──────── Study material ────────
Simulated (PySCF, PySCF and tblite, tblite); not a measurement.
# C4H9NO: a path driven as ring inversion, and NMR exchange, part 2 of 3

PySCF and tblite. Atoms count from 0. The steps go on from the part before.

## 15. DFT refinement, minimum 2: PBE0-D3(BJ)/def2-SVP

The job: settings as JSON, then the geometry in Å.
────────

Assignment:
Please repeat each entry exactly as written.

Your solution:
Simulated (PySCF, PySCF and tblite, tblite); not a measurement.
# C4H9NO: a path driven as ring inversion, and NMR exchange, part 2 of 3

PySCF and tblite. Atoms count from 0. The steps go on from the part before.

## 15. DFT refinement, minimum 2: PBE0-D3(BJ)/def2-SVP

The job: settings as JSON, then the geometry in Å.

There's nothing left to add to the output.